[Action item] Transcribe all of the records exactly, leaving every line as it is.

[Given records]
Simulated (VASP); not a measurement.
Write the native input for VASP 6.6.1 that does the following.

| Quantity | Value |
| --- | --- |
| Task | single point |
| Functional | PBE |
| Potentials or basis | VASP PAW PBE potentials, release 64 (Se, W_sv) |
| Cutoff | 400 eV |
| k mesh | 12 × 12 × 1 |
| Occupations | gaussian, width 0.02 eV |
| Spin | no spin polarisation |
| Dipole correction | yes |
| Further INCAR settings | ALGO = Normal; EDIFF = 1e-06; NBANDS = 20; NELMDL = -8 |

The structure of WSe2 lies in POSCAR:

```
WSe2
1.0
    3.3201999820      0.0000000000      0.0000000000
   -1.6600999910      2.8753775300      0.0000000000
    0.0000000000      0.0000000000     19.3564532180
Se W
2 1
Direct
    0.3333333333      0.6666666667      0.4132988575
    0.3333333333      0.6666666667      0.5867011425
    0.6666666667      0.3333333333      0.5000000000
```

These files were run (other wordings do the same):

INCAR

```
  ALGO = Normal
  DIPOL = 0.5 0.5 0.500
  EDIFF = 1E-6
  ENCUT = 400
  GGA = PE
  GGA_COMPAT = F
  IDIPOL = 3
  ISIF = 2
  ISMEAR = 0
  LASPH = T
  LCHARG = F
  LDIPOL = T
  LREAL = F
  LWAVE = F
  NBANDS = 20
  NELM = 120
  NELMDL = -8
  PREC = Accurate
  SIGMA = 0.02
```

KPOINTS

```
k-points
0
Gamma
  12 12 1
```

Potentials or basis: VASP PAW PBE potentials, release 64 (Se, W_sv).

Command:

[Answer box]
Simulated (VASP); not a measurement.
Write the native input for VASP 6.6.1 that does the following.

| Quantity | Value |
| --- | --- |
| Task | single point |
| Functional | PBE |
| Potentials or basis | VASP PAW PBE potentials, release 64 (Se, W_sv) |
| Cutoff | 400 eV |
| k mesh | 12 × 12 × 1 |
| Occupations | gaussian, width 0.02 eV |
| Spin | no spin polarisation |
| Dipole correction | yes |
| Further INCAR settings | ALGO = Normal; EDIFF = 1e-06; NBANDS = 20; NELMDL = -8 |

The structure of WSe2 lies in POSCAR:

```
WSe2
1.0
    3.3201999820      0.0000000000      0.0000000000
   -1.6600999910      2.8753775300      0.0000000000
    0.0000000000      0.0000000000     19.3564532180
Se W
2 1
Direct
    0.3333333333      0.6666666667      0.4132988575
    0.3333333333      0.6666666667      0.5867011425
    0.6666666667      0.3333333333      0.5000000000
```

These files were run (other wordings do the same):

INCAR

```
  ALGO = Normal
  DIPOL = 0.5 0.5 0.500
  EDIFF = 1E-6
  ENCUT = 400
  GGA = PE
  GGA_COMPAT = F
  IDIPOL = 3
  ISIF = 2
  ISMEAR = 0
  LASPH = T
  LCHARG = F
  LDIPOL = T
  LREAL = F
  LWAVE = F
  NBANDS = 20
  NELM = 120
  NELMDL = -8
  PREC = Accurate
  SIGMA = 0.02
```

KPOINTS

```
k-points
0
Gamma
  12 12 1
```

Potentials or basis: VASP PAW PBE potentials, release 64 (Se, W_sv).

Command:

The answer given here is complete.